Each entry is to be transcribed exactly, with nothing added or dropped.

▸ Record extracts:
--------

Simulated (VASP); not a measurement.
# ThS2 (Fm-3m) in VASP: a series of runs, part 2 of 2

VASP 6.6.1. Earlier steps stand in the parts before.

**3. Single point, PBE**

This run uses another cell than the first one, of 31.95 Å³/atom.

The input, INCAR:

--------

▸ Exercise response:
Simulated (VASP); not a measurement.
# ThS2 (Fm-3m) in VASP: a series of runs, part 2 of 2

VASP 6.6.1. Earlier steps stand in the parts before.

**3. Single point, PBE**

This run uses another cell than the first one, of 31.95 Å³/atom.

The input, INCAR:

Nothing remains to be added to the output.